##### Data supplied

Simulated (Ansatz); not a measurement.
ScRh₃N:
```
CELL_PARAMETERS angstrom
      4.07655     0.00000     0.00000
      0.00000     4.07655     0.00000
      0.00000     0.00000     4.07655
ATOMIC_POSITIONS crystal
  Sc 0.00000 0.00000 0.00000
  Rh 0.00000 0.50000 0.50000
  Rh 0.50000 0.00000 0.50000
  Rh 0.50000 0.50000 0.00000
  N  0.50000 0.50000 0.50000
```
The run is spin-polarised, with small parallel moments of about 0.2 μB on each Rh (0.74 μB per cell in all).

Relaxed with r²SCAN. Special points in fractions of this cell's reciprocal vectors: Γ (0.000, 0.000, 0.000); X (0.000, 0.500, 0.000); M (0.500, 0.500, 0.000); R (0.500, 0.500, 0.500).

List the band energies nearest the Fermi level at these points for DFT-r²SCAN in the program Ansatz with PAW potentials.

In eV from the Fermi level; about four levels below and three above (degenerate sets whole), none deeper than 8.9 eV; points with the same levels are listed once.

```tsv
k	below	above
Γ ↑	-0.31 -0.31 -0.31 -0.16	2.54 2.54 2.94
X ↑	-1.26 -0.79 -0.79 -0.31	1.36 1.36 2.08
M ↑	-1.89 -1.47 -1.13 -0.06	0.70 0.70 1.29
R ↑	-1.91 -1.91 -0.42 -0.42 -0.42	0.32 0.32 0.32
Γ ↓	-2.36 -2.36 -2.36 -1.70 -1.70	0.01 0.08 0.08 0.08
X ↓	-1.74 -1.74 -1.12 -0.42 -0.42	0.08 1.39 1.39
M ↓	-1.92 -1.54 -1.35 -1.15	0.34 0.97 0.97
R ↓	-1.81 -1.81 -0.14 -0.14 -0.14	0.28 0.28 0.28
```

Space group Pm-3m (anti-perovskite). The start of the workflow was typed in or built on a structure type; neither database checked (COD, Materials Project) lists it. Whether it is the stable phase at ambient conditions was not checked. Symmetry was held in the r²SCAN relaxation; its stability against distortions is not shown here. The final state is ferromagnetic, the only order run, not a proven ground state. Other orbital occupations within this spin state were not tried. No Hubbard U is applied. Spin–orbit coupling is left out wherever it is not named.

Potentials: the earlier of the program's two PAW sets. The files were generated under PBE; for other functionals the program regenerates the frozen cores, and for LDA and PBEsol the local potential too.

##########

In the data above, which lines lie between the line with "Relaxed with r²SCAN." and the line with "Space group Pm-3m", inclusive? Print those lines exactly and nothing else.

**Result**
Relaxed with r²SCAN. Special points in fractions of this cell's reciprocal vectors: Γ (0.000, 0.000, 0.000); X (0.000, 0.500, 0.000); M (0.500, 0.500, 0.000); R (0.500, 0.500, 0.500).

List the band energies nearest the Fermi level at these points for DFT-r²SCAN in the program Ansatz with PAW potentials.

In eV from the Fermi level; about four levels below and three above (degenerate sets whole), none deeper than 8.9 eV; points with the same levels are listed once.

```tsv
k	below	above
Γ ↑	-0.31 -0.31 -0.31 -0.16	2.54 2.54 2.94
X ↑	-1.26 -0.79 -0.79 -0.31	1.36 1.36 2.08
M ↑	-1.89 -1.47 -1.13 -0.06	0.70 0.70 1.29
R ↑	-1.91 -1.91 -0.42 -0.42 -0.42	0.32 0.32 0.32
Γ ↓	-2.36 -2.36 -2.36 -1.70 -1.70	0.01 0.08 0.08 0.08
X ↓	-1.74 -1.74 -1.12 -0.42 -0.42	0.08 1.39 1.39
M ↓	-1.92 -1.54 -1.35 -1.15	0.34 0.97 0.97
R ↓	-1.81 -1.81 -0.14 -0.14 -0.14	0.28 0.28 0.28
```

Space group Pm-3m (anti-perovskite). The start of the workflow was typed in or built on a structure type; neither database checked (COD, Materials Project) lists it. Whether it is the stable phase at ambient conditions was not checked. Symmetry was held in the r²SCAN relaxation; its stability against distortions is not shown here. The final state is ferromagnetic, the only order run, not a proven ground state. Other orbital occupations within this spin state were not tried. No Hubbard U is applied. Spin–orbit coupling is left out wherever it is not named.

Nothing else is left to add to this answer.